=== Exercise data ===
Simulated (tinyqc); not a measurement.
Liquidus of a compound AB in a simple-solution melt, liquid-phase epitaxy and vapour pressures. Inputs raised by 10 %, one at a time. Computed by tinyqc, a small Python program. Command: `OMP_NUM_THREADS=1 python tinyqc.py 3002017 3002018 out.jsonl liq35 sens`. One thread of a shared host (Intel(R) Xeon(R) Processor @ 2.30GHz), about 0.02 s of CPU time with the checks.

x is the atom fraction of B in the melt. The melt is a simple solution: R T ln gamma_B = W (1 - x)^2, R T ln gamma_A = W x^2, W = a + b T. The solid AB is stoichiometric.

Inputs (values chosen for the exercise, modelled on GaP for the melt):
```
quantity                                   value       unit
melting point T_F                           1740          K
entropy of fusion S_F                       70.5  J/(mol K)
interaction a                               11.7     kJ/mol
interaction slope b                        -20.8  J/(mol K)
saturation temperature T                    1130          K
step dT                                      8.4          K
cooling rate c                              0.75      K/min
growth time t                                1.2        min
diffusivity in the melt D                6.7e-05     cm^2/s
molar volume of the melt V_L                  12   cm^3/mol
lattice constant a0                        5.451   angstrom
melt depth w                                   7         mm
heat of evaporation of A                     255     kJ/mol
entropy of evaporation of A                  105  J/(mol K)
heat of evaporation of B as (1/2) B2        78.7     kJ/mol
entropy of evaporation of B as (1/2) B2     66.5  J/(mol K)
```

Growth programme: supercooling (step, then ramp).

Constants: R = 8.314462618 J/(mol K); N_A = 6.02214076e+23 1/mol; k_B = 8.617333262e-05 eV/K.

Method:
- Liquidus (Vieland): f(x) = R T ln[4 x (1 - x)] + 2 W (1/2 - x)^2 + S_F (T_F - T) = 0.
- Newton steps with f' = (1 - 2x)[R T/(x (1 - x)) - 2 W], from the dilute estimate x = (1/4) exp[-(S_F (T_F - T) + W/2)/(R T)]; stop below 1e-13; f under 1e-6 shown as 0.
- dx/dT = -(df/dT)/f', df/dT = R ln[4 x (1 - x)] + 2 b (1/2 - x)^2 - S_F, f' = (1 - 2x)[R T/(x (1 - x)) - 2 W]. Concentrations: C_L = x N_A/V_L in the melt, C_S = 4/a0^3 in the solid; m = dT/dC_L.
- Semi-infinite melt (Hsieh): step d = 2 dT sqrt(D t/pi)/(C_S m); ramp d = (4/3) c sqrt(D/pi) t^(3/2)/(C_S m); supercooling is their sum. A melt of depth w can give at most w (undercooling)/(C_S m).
===

Assigned task
Write down, word for word, the lines above from the one containing "Growth programme: supercooling" through the one containing "- Newton steps", both ends included.

Written response
Growth programme: supercooling (step, then ramp).

Constants: R = 8.314462618 J/(mol K); N_A = 6.02214076e+23 1/mol; k_B = 8.617333262e-05 eV/K.

Method:
- Liquidus (Vieland): f(x) = R T ln[4 x (1 - x)] + 2 W (1/2 - x)^2 + S_F (T_F - T) = 0.
- Newton steps with f' = (1 - 2x)[R T/(x (1 - x)) - 2 W], from the dilute estimate x = (1/4) exp[-(S_F (T_F - T) + W/2)/(R T)]; stop below 1e-13; f under 1e-6 shown as 0.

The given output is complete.